# Task item
Output everything in the listing exactly, with no line missing.

Start of Information given
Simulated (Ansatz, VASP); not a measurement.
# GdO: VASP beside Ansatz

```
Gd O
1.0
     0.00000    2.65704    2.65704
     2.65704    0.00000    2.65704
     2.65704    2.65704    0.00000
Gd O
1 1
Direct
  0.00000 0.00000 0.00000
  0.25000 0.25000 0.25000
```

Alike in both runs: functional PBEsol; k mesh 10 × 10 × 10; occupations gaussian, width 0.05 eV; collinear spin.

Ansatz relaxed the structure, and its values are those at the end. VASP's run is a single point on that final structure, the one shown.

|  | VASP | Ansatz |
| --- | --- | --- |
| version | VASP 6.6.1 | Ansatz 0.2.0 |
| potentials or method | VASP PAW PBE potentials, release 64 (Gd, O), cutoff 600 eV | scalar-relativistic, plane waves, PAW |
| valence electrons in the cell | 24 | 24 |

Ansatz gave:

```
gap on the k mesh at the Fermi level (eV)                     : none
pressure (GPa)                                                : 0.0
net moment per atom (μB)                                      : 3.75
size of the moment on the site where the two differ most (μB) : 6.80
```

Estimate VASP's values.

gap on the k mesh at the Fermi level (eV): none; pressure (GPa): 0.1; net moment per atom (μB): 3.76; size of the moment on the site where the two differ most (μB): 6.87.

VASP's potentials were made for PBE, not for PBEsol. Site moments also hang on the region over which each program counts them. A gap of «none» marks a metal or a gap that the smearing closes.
End of Information given

# Your response
Simulated (Ansatz, VASP); not a measurement.
# GdO: VASP beside Ansatz

```
Gd O
1.0
     0.00000    2.65704    2.65704
     2.65704    0.00000    2.65704
     2.65704    2.65704    0.00000
Gd O
1 1
Direct
  0.00000 0.00000 0.00000
  0.25000 0.25000 0.25000
```

Alike in both runs: functional PBEsol; k mesh 10 × 10 × 10; occupations gaussian, width 0.05 eV; collinear spin.

Ansatz relaxed the structure, and its values are those at the end. VASP's run is a single point on that final structure, the one shown.

|  | VASP | Ansatz |
| --- | --- | --- |
| version | VASP 6.6.1 | Ansatz 0.2.0 |
| potentials or method | VASP PAW PBE potentials, release 64 (Gd, O), cutoff 600 eV | scalar-relativistic, plane waves, PAW |
| valence electrons in the cell | 24 | 24 |

Ansatz gave:

```
gap on the k mesh at the Fermi level (eV)                     : none
pressure (GPa)                                                : 0.0
net moment per atom (μB)                                      : 3.75
size of the moment on the site where the two differ most (μB) : 6.80
```

Estimate VASP's values.

gap on the k mesh at the Fermi level (eV): none; pressure (GPa): 0.1; net moment per atom (μB): 3.76; size of the moment on the site where the two differ most (μB): 6.87.

VASP's potentials were made for PBE, not for PBEsol. Site moments also hang on the region over which each program counts them. A gap of «none» marks a metal or a gap that the smearing closes.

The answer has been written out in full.